START SOURCE DATA
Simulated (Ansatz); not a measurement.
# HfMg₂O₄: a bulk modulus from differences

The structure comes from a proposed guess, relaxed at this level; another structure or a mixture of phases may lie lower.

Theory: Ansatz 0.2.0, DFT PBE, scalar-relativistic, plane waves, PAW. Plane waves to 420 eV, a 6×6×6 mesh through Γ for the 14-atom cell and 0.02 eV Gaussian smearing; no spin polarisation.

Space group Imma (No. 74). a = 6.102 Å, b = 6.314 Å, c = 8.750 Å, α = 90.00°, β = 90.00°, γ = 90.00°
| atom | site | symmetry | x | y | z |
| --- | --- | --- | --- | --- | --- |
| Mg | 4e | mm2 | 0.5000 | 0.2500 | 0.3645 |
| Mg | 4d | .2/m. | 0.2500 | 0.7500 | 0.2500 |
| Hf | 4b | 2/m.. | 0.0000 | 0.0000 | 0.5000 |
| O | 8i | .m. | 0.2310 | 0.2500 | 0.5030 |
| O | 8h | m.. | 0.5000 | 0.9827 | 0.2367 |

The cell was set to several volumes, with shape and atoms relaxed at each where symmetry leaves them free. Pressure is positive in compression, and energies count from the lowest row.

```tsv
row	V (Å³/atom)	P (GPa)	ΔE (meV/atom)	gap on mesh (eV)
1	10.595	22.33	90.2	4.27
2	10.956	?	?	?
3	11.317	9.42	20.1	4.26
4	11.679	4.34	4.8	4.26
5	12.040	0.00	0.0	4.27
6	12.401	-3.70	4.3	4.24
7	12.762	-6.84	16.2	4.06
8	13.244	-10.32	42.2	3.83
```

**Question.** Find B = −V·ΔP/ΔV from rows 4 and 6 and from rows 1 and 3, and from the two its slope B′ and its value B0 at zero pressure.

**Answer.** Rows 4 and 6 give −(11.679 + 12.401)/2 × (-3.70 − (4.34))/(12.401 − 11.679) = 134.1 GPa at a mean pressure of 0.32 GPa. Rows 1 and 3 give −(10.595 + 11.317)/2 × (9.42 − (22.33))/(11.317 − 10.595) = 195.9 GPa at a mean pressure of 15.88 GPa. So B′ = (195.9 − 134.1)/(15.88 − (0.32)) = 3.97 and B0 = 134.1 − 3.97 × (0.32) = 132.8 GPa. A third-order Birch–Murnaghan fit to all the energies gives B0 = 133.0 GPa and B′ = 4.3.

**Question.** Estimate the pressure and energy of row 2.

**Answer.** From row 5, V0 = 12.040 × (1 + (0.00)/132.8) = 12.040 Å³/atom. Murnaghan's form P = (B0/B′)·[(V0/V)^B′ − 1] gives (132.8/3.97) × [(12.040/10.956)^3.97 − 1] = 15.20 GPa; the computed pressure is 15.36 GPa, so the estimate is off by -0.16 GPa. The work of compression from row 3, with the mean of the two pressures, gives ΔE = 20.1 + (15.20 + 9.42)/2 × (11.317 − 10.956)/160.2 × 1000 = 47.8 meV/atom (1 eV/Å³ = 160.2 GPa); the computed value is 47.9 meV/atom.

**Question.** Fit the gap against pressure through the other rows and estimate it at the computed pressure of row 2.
END SOURCE DATA

Would you please repeat exactly the lines above, starting at the line with "0.9827 | 0.2367 |" and stopping at the line with "energy of row 2.", both included?

▶ **RESPONSE AREA**:
| O | 8h | m.. | 0.5000 | 0.9827 | 0.2367 |

The cell was set to several volumes, with shape and atoms relaxed at each where symmetry leaves them free. Pressure is positive in compression, and energies count from the lowest row.

```tsv
row	V (Å³/atom)	P (GPa)	ΔE (meV/atom)	gap on mesh (eV)
1	10.595	22.33	90.2	4.27
2	10.956	?	?	?
3	11.317	9.42	20.1	4.26
4	11.679	4.34	4.8	4.26
5	12.040	0.00	0.0	4.27
6	12.401	-3.70	4.3	4.24
7	12.762	-6.84	16.2	4.06
8	13.244	-10.32	42.2	3.83
```

**Question.** Find B = −V·ΔP/ΔV from rows 4 and 6 and from rows 1 and 3, and from the two its slope B′ and its value B0 at zero pressure.

**Answer.** Rows 4 and 6 give −(11.679 + 12.401)/2 × (-3.70 − (4.34))/(12.401 − 11.679) = 134.1 GPa at a mean pressure of 0.32 GPa. Rows 1 and 3 give −(10.595 + 11.317)/2 × (9.42 − (22.33))/(11.317 − 10.595) = 195.9 GPa at a mean pressure of 15.88 GPa. So B′ = (195.9 − 134.1)/(15.88 − (0.32)) = 3.97 and B0 = 134.1 − 3.97 × (0.32) = 132.8 GPa. A third-order Birch–Murnaghan fit to all the energies gives B0 = 133.0 GPa and B′ = 4.3.

**Question.** Estimate the pressure and energy of row 2.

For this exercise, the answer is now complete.